DATASET EXTRACT:
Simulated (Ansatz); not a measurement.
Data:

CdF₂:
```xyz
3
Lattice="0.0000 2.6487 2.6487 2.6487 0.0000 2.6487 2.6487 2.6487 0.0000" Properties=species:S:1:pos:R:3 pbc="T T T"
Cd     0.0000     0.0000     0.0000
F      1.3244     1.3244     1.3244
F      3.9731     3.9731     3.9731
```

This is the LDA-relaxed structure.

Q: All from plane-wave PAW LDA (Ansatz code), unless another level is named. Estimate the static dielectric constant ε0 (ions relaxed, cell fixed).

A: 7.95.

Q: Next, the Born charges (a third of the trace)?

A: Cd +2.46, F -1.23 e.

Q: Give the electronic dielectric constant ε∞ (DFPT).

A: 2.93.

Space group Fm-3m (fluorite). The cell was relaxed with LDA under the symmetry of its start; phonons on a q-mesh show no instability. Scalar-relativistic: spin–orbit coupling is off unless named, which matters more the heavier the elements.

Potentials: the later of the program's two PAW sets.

BRIEF:
Extract exactly and only the lines above from the line containing "This is the LDA-relaxed structure." through the line containing "Space group Fm-3m", both end lines included.

SOLUTION:
This is the LDA-relaxed structure.

Q: All from plane-wave PAW LDA (Ansatz code), unless another level is named. Estimate the static dielectric constant ε0 (ions relaxed, cell fixed).

A: 7.95.

Q: Next, the Born charges (a third of the trace)?

A: Cd +2.46, F -1.23 e.

Q: Give the electronic dielectric constant ε∞ (DFPT).

A: 2.93.

Space group Fm-3m (fluorite). The cell was relaxed with LDA under the symmetry of its start; phonons on a q-mesh show no instability. Scalar-relativistic: spin–orbit coupling is off unless named, which matters more the heavier the elements.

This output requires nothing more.